── Given data ──

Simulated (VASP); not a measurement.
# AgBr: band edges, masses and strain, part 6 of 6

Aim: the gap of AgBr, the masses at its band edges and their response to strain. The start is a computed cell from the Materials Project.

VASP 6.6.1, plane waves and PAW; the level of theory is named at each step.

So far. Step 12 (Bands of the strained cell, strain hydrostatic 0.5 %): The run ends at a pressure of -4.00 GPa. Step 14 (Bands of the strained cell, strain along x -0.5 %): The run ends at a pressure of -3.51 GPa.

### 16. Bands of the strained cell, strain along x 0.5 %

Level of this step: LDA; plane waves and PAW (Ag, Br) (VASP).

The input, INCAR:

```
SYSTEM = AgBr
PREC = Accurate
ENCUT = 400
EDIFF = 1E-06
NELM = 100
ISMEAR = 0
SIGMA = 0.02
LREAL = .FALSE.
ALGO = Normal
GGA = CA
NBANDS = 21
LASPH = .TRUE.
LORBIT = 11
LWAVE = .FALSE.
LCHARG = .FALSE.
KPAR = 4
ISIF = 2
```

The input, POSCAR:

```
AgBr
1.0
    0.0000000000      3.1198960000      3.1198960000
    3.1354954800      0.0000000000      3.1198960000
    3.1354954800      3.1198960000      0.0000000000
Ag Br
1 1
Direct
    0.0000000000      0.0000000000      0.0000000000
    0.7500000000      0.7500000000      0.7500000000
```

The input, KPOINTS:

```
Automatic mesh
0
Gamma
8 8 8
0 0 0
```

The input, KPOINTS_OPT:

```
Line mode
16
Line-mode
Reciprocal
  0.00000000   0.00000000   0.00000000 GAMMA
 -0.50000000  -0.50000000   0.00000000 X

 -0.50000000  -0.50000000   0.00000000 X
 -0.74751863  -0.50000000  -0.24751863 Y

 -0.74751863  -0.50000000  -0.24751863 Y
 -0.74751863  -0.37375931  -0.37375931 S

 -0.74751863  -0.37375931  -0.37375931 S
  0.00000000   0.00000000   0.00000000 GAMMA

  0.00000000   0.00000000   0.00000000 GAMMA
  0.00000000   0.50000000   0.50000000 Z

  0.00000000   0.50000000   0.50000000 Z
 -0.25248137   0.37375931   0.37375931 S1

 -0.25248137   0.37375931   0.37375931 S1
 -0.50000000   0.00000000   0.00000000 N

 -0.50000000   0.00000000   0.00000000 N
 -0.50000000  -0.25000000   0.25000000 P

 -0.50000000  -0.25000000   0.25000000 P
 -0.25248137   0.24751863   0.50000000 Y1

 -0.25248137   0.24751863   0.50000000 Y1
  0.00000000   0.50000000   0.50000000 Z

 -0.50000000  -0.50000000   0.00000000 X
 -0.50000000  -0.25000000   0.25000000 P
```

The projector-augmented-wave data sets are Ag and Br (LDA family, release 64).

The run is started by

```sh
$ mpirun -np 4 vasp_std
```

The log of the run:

───

Work instruction :: Word for word, please print every line from the beginning of the records to the line bearing "VASP 6.6.1, plane", counting both ends and stopping there.

Response area ::
Simulated (VASP); not a measurement.
# AgBr: band edges, masses and strain, part 6 of 6

Aim: the gap of AgBr, the masses at its band edges and their response to strain. The start is a computed cell from the Materials Project.

VASP 6.6.1, plane waves and PAW; the level of theory is named at each step.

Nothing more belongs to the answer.